### [ENTRIES PROVIDED]
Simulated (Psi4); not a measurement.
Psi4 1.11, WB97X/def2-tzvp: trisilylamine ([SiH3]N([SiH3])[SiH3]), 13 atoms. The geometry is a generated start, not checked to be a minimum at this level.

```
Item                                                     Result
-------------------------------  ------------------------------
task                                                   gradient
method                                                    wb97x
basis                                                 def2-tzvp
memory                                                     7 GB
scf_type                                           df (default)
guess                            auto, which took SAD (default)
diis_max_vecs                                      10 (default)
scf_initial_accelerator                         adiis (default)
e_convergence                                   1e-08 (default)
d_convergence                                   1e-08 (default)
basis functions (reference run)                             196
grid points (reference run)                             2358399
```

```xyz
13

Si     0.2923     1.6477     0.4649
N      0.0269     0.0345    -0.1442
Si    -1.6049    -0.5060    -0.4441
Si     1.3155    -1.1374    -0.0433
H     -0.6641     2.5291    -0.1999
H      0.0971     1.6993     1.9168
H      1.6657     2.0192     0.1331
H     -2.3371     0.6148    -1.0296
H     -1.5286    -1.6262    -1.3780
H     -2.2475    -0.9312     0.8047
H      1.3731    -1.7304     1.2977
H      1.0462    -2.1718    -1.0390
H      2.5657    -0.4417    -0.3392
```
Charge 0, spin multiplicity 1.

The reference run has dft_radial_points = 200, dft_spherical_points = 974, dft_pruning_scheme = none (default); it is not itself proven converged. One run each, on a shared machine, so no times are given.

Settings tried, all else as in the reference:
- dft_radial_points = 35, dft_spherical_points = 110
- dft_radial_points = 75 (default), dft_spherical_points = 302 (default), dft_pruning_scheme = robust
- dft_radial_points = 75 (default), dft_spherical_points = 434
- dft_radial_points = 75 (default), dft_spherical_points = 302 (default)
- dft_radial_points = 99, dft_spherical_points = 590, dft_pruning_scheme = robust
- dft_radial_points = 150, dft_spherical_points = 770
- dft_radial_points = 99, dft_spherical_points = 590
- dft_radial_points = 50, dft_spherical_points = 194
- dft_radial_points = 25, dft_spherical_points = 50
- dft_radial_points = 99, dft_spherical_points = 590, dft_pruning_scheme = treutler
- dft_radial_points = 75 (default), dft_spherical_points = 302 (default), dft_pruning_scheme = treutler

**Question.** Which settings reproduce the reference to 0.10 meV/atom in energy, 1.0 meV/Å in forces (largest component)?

### [WORK ORDER]
Only the lines from the first one of the listing up to and including the line where "- dft_radial_points = 35, dft_spherical_points" appears are wanted, reproduced exactly.

### [YOUR RESPONSE]
Simulated (Psi4); not a measurement.
Psi4 1.11, WB97X/def2-tzvp: trisilylamine ([SiH3]N([SiH3])[SiH3]), 13 atoms. The geometry is a generated start, not checked to be a minimum at this level.

```
Item                                                     Result
-------------------------------  ------------------------------
task                                                   gradient
method                                                    wb97x
basis                                                 def2-tzvp
memory                                                     7 GB
scf_type                                           df (default)
guess                            auto, which took SAD (default)
diis_max_vecs                                      10 (default)
scf_initial_accelerator                         adiis (default)
e_convergence                                   1e-08 (default)
d_convergence                                   1e-08 (default)
basis functions (reference run)                             196
grid points (reference run)                             2358399
```

```xyz
13

Si     0.2923     1.6477     0.4649
N      0.0269     0.0345    -0.1442
Si    -1.6049    -0.5060    -0.4441
Si     1.3155    -1.1374    -0.0433
H     -0.6641     2.5291    -0.1999
H      0.0971     1.6993     1.9168
H      1.6657     2.0192     0.1331
H     -2.3371     0.6148    -1.0296
H     -1.5286    -1.6262    -1.3780
H     -2.2475    -0.9312     0.8047
H      1.3731    -1.7304     1.2977
H      1.0462    -2.1718    -1.0390
H      2.5657    -0.4417    -0.3392
```
Charge 0, spin multiplicity 1.

The reference run has dft_radial_points = 200, dft_spherical_points = 974, dft_pruning_scheme = none (default); it is not itself proven converged. One run each, on a shared machine, so no times are given.

Settings tried, all else as in the reference:
- dft_radial_points = 35, dft_spherical_points = 110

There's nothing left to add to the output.